Work instruction:
One range is to be output from the listing below, exactly as written: the line with "13 atoms, charge -1, spin multiplicity 1." to the line with "Bond lengths: Pr1–N2", both kept.

Given entries:
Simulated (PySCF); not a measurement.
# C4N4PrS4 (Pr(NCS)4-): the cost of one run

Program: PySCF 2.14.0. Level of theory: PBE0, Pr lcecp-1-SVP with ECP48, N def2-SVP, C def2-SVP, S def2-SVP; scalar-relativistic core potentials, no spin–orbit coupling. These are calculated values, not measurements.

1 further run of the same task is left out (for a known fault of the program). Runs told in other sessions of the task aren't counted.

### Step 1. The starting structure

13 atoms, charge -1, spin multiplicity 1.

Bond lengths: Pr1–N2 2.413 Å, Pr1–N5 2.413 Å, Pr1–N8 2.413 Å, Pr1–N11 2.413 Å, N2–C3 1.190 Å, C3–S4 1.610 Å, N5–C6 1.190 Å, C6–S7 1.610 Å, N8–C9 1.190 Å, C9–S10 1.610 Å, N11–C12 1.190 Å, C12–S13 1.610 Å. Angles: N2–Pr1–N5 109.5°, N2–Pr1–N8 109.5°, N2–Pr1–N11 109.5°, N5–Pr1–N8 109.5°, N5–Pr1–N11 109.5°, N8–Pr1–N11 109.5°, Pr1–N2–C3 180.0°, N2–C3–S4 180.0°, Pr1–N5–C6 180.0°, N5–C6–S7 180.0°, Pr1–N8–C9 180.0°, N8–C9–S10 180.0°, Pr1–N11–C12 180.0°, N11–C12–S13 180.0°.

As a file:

Answer space:
13 atoms, charge -1, spin multiplicity 1.

Bond lengths: Pr1–N2 2.413 Å, Pr1–N5 2.413 Å, Pr1–N8 2.413 Å, Pr1–N11 2.413 Å, N2–C3 1.190 Å, C3–S4 1.610 Å, N5–C6 1.190 Å, C6–S7 1.610 Å, N8–C9 1.190 Å, C9–S10 1.610 Å, N11–C12 1.190 Å, C12–S13 1.610 Å. Angles: N2–Pr1–N5 109.5°, N2–Pr1–N8 109.5°, N2–Pr1–N11 109.5°, N5–Pr1–N8 109.5°, N5–Pr1–N11 109.5°, N8–Pr1–N11 109.5°, Pr1–N2–C3 180.0°, N2–C3–S4 180.0°, Pr1–N5–C6 180.0°, N5–C6–S7 180.0°, Pr1–N8–C9 180.0°, N8–C9–S10 180.0°, Pr1–N11–C12 180.0°, N11–C12–S13 180.0°.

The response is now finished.